## Data for review
....
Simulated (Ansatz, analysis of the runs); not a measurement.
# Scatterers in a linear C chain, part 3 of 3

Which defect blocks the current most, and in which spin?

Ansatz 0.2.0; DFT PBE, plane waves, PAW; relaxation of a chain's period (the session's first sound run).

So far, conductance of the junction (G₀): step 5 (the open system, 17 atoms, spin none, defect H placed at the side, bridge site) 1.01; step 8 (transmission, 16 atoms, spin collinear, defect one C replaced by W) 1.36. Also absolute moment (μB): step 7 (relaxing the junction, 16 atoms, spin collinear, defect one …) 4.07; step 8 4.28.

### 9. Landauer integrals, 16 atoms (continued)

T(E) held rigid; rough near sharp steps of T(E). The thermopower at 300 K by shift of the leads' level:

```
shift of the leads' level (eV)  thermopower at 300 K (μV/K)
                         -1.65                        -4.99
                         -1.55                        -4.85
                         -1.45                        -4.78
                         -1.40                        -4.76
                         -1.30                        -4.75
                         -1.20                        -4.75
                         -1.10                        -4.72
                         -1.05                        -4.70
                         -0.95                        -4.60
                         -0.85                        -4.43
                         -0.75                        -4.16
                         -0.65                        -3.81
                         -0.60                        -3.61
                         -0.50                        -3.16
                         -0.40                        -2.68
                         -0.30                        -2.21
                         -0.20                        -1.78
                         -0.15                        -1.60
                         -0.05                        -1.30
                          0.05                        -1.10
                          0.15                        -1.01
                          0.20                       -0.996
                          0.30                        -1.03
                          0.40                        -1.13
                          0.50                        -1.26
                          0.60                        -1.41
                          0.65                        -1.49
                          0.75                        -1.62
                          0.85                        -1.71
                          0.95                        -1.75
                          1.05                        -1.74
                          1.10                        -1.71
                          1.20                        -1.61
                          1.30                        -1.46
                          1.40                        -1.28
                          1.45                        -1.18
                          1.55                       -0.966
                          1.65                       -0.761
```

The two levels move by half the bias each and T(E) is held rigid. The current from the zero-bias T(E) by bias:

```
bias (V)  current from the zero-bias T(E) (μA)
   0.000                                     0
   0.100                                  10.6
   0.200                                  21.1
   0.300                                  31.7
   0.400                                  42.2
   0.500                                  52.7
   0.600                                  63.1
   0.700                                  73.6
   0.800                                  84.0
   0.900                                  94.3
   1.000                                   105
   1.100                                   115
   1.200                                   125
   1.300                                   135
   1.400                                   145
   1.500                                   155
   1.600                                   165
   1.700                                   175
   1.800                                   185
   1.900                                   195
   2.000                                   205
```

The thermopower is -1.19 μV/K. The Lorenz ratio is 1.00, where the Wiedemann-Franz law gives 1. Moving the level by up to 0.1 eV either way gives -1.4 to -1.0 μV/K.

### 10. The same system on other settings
....

## Task item
The answer must be a verbatim transcription of the entries above, from the first line through the line that contains "Ansatz 0.2.0; DFT", and nothing more.

## Written solution
Simulated (Ansatz, analysis of the runs); not a measurement.
# Scatterers in a linear C chain, part 3 of 3

Which defect blocks the current most, and in which spin?

Ansatz 0.2.0; DFT PBE, plane waves, PAW; relaxation of a chain's period (the session's first sound run).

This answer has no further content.